## ENTRIES SUPPLIED
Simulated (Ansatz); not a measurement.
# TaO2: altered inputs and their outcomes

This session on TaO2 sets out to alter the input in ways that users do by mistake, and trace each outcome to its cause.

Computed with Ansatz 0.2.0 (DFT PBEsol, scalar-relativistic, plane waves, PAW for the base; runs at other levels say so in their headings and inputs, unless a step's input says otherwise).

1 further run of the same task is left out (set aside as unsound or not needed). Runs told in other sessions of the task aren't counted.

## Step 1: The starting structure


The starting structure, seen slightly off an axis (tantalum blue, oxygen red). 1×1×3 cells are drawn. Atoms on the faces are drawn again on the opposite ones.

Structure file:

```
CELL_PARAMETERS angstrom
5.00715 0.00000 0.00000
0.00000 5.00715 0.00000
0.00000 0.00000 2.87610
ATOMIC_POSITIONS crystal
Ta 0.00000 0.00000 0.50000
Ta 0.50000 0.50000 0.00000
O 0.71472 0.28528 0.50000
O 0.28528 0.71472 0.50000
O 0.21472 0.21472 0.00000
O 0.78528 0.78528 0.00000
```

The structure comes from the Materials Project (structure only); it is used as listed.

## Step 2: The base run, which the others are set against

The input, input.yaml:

## ACTIVITY
Give again, exactly as written, the lines running from the first line of the data above through the line that contains "This session on".

## YOUR SOLUTION
Simulated (Ansatz); not a measurement.
# TaO2: altered inputs and their outcomes

This session on TaO2 sets out to alter the input in ways that users do by mistake, and trace each outcome to its cause.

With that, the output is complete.